◆ **Available data**
--------------------------------------------------
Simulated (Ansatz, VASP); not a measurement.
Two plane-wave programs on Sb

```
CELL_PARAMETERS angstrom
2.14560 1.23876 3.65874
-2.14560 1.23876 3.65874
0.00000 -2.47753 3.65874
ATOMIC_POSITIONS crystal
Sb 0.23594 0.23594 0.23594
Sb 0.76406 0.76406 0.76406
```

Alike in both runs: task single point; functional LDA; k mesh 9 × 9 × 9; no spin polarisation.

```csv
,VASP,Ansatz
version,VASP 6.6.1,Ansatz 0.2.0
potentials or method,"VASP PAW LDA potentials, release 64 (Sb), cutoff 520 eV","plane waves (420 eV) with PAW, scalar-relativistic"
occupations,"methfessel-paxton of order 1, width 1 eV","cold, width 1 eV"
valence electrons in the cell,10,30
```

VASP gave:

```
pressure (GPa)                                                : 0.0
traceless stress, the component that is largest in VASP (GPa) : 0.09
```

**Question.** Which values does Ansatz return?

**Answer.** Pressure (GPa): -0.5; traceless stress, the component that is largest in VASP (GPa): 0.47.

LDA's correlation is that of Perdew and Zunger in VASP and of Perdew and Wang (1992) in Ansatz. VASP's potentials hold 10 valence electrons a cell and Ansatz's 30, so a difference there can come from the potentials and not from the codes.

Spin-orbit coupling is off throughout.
--------------------------------------------------

◆ **Assignment**
All entries must be given again exactly.

◆ **Written response**
Simulated (Ansatz, VASP); not a measurement.
Two plane-wave programs on Sb

```
CELL_PARAMETERS angstrom
2.14560 1.23876 3.65874
-2.14560 1.23876 3.65874
0.00000 -2.47753 3.65874
ATOMIC_POSITIONS crystal
Sb 0.23594 0.23594 0.23594
Sb 0.76406 0.76406 0.76406
```

Alike in both runs: task single point; functional LDA; k mesh 9 × 9 × 9; no spin polarisation.

```csv
,VASP,Ansatz
version,VASP 6.6.1,Ansatz 0.2.0
potentials or method,"VASP PAW LDA potentials, release 64 (Sb), cutoff 520 eV","plane waves (420 eV) with PAW, scalar-relativistic"
occupations,"methfessel-paxton of order 1, width 1 eV","cold, width 1 eV"
valence electrons in the cell,10,30
```

VASP gave:

```
pressure (GPa)                                                : 0.0
traceless stress, the component that is largest in VASP (GPa) : 0.09
```

**Question.** Which values does Ansatz return?

**Answer.** Pressure (GPa): -0.5; traceless stress, the component that is largest in VASP (GPa): 0.47.

LDA's correlation is that of Perdew and Zunger in VASP and of Perdew and Wang (1992) in Ansatz. VASP's potentials hold 10 valence electrons a cell and Ansatz's 30, so a difference there can come from the potentials and not from the codes.

Spin-orbit coupling is off throughout.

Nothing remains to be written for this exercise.